────────────────

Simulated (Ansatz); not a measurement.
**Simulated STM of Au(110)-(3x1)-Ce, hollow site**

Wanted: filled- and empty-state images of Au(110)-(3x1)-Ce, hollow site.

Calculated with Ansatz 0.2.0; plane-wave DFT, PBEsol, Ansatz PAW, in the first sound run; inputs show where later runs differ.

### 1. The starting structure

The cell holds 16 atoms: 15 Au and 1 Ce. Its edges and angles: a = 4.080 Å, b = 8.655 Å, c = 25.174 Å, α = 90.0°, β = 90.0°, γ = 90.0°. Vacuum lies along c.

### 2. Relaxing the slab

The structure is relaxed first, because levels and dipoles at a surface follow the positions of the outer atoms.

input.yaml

────────────────

Please output the exact lines of the records above, beginning with the first and stopping after the line that holds "### 1. The starting structure", and nothing else.

Expected answer
Simulated (Ansatz); not a measurement.
**Simulated STM of Au(110)-(3x1)-Ce, hollow site**

Wanted: filled- and empty-state images of Au(110)-(3x1)-Ce, hollow site.

Calculated with Ansatz 0.2.0; plane-wave DFT, PBEsol, Ansatz PAW, in the first sound run; inputs show where later runs differ.

### 1. The starting structure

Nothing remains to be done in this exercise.